Assigned task: The answer should be an exact repeat of the stretch of material below from the line containing "Symmetry: I4/mmm, No." through the line containing "## Step 2: Rough relaxation".

Source material:
***
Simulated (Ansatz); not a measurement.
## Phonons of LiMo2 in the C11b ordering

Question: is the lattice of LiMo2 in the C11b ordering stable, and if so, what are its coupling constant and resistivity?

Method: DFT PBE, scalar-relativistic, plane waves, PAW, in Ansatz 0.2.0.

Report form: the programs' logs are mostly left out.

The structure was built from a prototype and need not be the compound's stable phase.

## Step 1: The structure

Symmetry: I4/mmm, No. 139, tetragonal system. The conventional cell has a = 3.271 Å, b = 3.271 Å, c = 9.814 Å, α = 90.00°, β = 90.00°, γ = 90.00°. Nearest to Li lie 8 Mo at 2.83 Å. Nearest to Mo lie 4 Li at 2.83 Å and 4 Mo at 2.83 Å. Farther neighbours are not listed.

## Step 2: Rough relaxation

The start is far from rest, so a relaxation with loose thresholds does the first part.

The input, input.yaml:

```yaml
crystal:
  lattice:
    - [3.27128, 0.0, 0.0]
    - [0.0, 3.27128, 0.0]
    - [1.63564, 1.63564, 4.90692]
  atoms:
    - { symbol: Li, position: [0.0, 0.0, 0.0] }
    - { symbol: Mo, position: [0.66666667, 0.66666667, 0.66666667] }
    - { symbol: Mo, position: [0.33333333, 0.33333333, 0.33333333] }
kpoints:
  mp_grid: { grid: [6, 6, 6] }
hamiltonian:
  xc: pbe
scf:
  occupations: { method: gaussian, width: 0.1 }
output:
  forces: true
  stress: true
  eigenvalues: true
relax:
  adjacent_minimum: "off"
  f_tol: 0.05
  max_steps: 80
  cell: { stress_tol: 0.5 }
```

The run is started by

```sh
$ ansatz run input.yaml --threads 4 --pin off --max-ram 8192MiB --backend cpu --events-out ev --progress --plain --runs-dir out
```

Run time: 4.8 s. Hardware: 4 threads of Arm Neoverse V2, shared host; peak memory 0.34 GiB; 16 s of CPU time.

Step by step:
***

Written solution:
Symmetry: I4/mmm, No. 139, tetragonal system. The conventional cell has a = 3.271 Å, b = 3.271 Å, c = 9.814 Å, α = 90.00°, β = 90.00°, γ = 90.00°. Nearest to Li lie 8 Mo at 2.83 Å. Nearest to Mo lie 4 Li at 2.83 Å and 4 Mo at 2.83 Å. Farther neighbours are not listed.

## Step 2: Rough relaxation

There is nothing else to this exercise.